* TASK ITEM:
All entries must be given again exactly as written.

═══ RECORDED DATA ═══
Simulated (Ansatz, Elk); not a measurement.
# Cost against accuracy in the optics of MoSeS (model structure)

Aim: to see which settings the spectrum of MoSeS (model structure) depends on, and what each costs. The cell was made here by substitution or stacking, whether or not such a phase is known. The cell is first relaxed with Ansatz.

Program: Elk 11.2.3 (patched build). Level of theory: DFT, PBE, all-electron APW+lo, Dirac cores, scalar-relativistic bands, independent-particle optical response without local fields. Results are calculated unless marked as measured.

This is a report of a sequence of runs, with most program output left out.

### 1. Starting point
═══

* TASK ANSWER:
Simulated (Ansatz, Elk); not a measurement.
# Cost against accuracy in the optics of MoSeS (model structure)

Aim: to see which settings the spectrum of MoSeS (model structure) depends on, and what each costs. The cell was made here by substitution or stacking, whether or not such a phase is known. The cell is first relaxed with Ansatz.

Program: Elk 11.2.3 (patched build). Level of theory: DFT, PBE, all-electron APW+lo, Dirac cores, scalar-relativistic bands, independent-particle optical response without local fields. Results are calculated unless marked as measured.

This is a report of a sequence of runs, with most program output left out.

### 1. Starting point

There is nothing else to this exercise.